------------------------

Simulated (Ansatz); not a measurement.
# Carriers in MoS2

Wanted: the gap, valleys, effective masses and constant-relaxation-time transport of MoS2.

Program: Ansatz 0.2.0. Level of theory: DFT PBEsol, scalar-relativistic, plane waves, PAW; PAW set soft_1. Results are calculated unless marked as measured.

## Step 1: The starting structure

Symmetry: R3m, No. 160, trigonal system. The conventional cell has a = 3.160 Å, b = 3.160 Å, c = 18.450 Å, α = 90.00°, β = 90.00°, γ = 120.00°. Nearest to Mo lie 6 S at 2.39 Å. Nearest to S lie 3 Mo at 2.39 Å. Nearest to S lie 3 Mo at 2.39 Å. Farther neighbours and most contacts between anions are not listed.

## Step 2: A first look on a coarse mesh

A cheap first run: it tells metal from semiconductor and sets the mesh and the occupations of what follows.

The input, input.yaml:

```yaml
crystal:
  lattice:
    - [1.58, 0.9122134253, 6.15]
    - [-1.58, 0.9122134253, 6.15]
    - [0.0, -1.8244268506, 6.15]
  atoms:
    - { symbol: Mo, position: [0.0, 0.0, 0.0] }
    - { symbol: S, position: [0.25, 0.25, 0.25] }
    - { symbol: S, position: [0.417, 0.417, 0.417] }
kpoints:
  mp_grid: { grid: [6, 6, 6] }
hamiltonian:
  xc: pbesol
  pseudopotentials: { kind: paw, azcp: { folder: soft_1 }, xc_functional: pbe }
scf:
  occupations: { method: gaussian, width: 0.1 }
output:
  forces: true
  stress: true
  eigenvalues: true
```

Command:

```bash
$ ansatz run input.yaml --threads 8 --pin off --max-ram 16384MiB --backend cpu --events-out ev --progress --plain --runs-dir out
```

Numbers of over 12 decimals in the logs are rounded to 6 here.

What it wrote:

------------------------

ASSIGNMENT:
Write out the lines of the entries, word for word, from the first through the one containing "## Step 1: The starting structure", and stop at that line.

TASK OUTPUT:
Simulated (Ansatz); not a measurement.
# Carriers in MoS2

Wanted: the gap, valleys, effective masses and constant-relaxation-time transport of MoS2.

Program: Ansatz 0.2.0. Level of theory: DFT PBEsol, scalar-relativistic, plane waves, PAW; PAW set soft_1. Results are calculated unless marked as measured.

## Step 1: The starting structure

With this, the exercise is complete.